## BRIEF:
An exact copy of the whole listing is required.

## RECORD EXTRACTS:
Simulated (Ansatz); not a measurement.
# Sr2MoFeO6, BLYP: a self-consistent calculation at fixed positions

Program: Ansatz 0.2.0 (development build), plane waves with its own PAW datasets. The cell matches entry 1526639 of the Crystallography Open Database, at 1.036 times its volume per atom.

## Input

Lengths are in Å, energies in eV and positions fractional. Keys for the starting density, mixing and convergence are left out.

## RESULT:
Simulated (Ansatz); not a measurement.
# Sr2MoFeO6, BLYP: a self-consistent calculation at fixed positions

Program: Ansatz 0.2.0 (development build), plane waves with its own PAW datasets. The cell matches entry 1526639 of the Crystallography Open Database, at 1.036 times its volume per atom.

## Input

Lengths are in Å, energies in eV and positions fractional. Keys for the starting density, mixing and convergence are left out.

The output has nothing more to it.